§

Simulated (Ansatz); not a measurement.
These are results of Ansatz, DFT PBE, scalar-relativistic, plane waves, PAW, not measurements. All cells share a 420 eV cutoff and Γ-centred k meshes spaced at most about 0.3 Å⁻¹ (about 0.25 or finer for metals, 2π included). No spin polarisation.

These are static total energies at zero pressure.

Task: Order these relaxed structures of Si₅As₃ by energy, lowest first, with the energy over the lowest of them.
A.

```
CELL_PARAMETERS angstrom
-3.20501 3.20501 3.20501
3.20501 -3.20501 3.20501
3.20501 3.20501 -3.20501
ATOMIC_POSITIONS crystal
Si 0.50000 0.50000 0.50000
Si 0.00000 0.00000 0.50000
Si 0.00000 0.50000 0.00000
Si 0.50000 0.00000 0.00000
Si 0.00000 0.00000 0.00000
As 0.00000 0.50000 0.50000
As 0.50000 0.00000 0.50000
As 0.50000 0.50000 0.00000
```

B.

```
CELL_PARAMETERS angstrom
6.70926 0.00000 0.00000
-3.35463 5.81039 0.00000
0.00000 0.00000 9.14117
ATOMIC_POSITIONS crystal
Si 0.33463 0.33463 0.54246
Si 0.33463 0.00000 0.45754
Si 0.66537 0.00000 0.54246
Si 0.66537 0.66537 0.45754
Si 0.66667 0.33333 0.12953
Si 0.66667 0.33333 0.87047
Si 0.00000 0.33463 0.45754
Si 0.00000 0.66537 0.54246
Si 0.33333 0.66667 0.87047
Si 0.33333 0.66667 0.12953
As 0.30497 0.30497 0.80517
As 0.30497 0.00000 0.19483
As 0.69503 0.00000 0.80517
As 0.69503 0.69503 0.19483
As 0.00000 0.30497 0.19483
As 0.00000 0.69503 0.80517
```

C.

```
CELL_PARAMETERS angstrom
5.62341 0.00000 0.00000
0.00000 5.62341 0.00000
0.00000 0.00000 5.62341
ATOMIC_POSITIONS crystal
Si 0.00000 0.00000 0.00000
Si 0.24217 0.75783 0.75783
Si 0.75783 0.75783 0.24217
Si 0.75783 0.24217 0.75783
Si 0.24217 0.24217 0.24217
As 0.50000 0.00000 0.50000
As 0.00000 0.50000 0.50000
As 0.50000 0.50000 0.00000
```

§

## Work item
Could you retype exactly the lines from the first one of the records through the line containing "These are static", both included, and nothing more?

## Written answer
Simulated (Ansatz); not a measurement.
These are results of Ansatz, DFT PBE, scalar-relativistic, plane waves, PAW, not measurements. All cells share a 420 eV cutoff and Γ-centred k meshes spaced at most about 0.3 Å⁻¹ (about 0.25 or finer for metals, 2π included). No spin polarisation.

These are static total energies at zero pressure.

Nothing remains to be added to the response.